EXERCISE DATA:
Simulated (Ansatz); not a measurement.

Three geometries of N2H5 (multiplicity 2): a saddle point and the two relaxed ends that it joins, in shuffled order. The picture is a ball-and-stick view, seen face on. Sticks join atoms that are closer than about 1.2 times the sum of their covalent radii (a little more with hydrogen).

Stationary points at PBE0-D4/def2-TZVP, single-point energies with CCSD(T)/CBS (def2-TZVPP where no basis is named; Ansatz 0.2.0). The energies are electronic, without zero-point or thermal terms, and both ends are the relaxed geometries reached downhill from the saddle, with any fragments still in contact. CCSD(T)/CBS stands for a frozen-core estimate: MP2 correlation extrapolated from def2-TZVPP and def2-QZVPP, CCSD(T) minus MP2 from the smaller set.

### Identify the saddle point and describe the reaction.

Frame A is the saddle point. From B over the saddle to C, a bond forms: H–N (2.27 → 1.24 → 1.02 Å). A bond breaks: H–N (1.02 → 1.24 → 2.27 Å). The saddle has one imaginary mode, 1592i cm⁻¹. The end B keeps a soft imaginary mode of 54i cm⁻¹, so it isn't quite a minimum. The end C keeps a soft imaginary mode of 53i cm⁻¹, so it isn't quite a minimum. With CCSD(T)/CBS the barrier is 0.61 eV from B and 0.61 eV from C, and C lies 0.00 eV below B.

ACTIVITY: Your answer must be the lines above from the one containing "Three geometries of" to the one containing "Stationary points at", both included, restated word for word.

TASK RESULT:
Three geometries of N2H5 (multiplicity 2): a saddle point and the two relaxed ends that it joins, in shuffled order. The picture is a ball-and-stick view, seen face on. Sticks join atoms that are closer than about 1.2 times the sum of their covalent radii (a little more with hydrogen).

Stationary points at PBE0-D4/def2-TZVP, single-point energies with CCSD(T)/CBS (def2-TZVPP where no basis is named; Ansatz 0.2.0). The energies are electronic, without zero-point or thermal terms, and both ends are the relaxed geometries reached downhill from the saddle, with any fragments still in contact. CCSD(T)/CBS stands for a frozen-core estimate: MP2 correlation extrapolated from def2-TZVPP and def2-QZVPP, CCSD(T) minus MP2 from the smaller set.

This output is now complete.